## Task item
From the listing below, output only the lines starting at the line that has "4.499 | 8.996 |" and ending at the line that has "12.164 | 9.009 |", exactly as they appear, ends included.

[Records supplied Boundary: Start]

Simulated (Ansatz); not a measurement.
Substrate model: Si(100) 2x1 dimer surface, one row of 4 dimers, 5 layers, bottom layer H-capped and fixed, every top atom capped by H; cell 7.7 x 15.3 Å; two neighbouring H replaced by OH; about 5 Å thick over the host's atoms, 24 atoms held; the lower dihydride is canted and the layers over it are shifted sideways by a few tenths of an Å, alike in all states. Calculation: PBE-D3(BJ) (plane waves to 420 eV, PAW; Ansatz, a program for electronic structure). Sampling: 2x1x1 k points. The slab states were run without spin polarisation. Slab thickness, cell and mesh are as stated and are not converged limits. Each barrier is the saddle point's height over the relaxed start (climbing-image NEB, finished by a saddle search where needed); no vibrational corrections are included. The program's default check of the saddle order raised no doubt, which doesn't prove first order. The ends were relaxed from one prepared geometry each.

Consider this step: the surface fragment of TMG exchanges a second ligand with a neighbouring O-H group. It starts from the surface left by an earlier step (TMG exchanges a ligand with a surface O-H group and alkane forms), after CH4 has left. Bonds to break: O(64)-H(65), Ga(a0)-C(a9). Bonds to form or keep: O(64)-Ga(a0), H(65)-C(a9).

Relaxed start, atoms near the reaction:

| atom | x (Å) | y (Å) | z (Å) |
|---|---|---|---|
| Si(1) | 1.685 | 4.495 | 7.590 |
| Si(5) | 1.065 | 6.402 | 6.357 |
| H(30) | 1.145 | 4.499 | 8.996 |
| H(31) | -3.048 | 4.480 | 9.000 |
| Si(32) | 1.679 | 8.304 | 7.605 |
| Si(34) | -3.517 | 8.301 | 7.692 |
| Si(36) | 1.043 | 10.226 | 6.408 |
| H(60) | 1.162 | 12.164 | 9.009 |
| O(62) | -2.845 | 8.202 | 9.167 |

[Records supplied Boundary: End]

## Task response
| H(30) | 1.145 | 4.499 | 8.996 |
| H(31) | -3.048 | 4.480 | 9.000 |
| Si(32) | 1.679 | 8.304 | 7.605 |
| Si(34) | -3.517 | 8.301 | 7.692 |
| Si(36) | 1.043 | 10.226 | 6.408 |
| H(60) | 1.162 | 12.164 | 9.009 |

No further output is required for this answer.